Task item →
Starting at the first line of the data below, repeat each line word for word up to and including the line with "states (PBE) (continued)**".

Exercise data →
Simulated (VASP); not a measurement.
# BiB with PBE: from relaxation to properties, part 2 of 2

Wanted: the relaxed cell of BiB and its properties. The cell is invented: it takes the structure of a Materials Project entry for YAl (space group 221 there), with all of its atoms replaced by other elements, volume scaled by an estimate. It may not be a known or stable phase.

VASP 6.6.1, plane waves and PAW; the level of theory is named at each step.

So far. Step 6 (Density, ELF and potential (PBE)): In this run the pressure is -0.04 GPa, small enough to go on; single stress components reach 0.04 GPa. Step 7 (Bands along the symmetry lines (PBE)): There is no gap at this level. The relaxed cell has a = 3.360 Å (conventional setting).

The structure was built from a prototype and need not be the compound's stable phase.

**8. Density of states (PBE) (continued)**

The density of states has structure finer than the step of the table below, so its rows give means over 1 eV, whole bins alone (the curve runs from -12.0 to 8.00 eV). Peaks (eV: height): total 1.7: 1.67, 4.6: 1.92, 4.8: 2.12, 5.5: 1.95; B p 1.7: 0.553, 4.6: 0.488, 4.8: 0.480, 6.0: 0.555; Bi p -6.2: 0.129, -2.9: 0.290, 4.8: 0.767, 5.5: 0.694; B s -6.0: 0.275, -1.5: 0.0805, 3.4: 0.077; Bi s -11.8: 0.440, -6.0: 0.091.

Reply →
Simulated (VASP); not a measurement.
# BiB with PBE: from relaxation to properties, part 2 of 2

Wanted: the relaxed cell of BiB and its properties. The cell is invented: it takes the structure of a Materials Project entry for YAl (space group 221 there), with all of its atoms replaced by other elements, volume scaled by an estimate. It may not be a known or stable phase.

VASP 6.6.1, plane waves and PAW; the level of theory is named at each step.

So far. Step 6 (Density, ELF and potential (PBE)): In this run the pressure is -0.04 GPa, small enough to go on; single stress components reach 0.04 GPa. Step 7 (Bands along the symmetry lines (PBE)): There is no gap at this level. The relaxed cell has a = 3.360 Å (conventional setting).

The structure was built from a prototype and need not be the compound's stable phase.

**8. Density of states (PBE) (continued)**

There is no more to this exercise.